# WORK INSTRUCTION
Copy nothing from the entries below except the lines from the one containing "The run is started by" through the one containing "(2) zero (bands", and copy those exactly.

# EXTRACTED DATA
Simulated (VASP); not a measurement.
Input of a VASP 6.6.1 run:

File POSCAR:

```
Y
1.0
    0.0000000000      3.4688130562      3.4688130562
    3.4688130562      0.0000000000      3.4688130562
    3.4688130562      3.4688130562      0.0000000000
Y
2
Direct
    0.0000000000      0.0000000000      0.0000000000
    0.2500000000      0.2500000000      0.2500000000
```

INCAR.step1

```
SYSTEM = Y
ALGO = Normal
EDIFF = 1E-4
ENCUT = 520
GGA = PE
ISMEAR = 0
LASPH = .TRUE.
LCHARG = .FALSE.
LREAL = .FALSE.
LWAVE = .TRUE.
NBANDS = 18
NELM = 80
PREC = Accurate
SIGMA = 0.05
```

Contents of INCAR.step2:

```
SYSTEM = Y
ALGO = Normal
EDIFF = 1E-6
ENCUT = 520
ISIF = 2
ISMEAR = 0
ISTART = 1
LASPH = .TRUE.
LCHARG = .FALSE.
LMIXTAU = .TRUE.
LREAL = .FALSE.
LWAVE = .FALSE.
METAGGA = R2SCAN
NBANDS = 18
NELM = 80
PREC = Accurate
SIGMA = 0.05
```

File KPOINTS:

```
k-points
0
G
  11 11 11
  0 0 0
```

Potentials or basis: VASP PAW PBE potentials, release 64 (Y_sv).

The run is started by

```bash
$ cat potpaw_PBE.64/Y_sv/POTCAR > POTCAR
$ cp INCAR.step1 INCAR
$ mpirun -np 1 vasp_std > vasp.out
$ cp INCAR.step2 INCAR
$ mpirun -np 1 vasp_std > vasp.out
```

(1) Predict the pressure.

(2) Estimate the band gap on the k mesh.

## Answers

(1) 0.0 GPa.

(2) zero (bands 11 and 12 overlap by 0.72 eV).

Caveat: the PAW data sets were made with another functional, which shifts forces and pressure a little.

# ANSWER BOX
The run is started by

```bash
$ cat potpaw_PBE.64/Y_sv/POTCAR > POTCAR
$ cp INCAR.step1 INCAR
$ mpirun -np 1 vasp_std > vasp.out
$ cp INCAR.step2 INCAR
$ mpirun -np 1 vasp_std > vasp.out
```

(1) Predict the pressure.

(2) Estimate the band gap on the k mesh.

## Answers

(1) 0.0 GPa.

(2) zero (bands 11 and 12 overlap by 0.72 eV).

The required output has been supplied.